- _Dataset content_:
*-*-*

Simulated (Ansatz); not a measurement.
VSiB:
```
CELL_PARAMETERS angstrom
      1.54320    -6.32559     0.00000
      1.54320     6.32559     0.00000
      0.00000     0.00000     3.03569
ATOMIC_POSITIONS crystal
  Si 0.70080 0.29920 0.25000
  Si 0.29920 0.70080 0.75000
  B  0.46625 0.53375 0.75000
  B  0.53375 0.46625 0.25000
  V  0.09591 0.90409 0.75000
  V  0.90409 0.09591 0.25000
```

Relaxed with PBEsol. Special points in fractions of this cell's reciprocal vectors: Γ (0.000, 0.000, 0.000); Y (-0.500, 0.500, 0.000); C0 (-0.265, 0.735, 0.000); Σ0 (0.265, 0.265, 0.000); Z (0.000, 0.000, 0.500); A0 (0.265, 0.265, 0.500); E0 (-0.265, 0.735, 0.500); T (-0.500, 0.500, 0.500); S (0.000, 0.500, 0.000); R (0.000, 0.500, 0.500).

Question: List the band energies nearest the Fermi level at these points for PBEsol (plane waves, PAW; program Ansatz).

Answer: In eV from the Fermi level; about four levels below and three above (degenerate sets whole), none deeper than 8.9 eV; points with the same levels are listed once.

*-*-*

- _Work instruction_:
Repeat every line of the records above exactly.

- _Answer section_:
Simulated (Ansatz); not a measurement.
VSiB:
```
CELL_PARAMETERS angstrom
      1.54320    -6.32559     0.00000
      1.54320     6.32559     0.00000
      0.00000     0.00000     3.03569
ATOMIC_POSITIONS crystal
  Si 0.70080 0.29920 0.25000
  Si 0.29920 0.70080 0.75000
  B  0.46625 0.53375 0.75000
  B  0.53375 0.46625 0.25000
  V  0.09591 0.90409 0.75000
  V  0.90409 0.09591 0.25000
```

Relaxed with PBEsol. Special points in fractions of this cell's reciprocal vectors: Γ (0.000, 0.000, 0.000); Y (-0.500, 0.500, 0.000); C0 (-0.265, 0.735, 0.000); Σ0 (0.265, 0.265, 0.000); Z (0.000, 0.000, 0.500); A0 (0.265, 0.265, 0.500); E0 (-0.265, 0.735, 0.500); T (-0.500, 0.500, 0.500); S (0.000, 0.500, 0.000); R (0.000, 0.500, 0.500).

Question: List the band energies nearest the Fermi level at these points for PBEsol (plane waves, PAW; program Ansatz).

Answer: In eV from the Fermi level; about four levels below and three above (degenerate sets whole), none deeper than 8.9 eV; points with the same levels are listed once.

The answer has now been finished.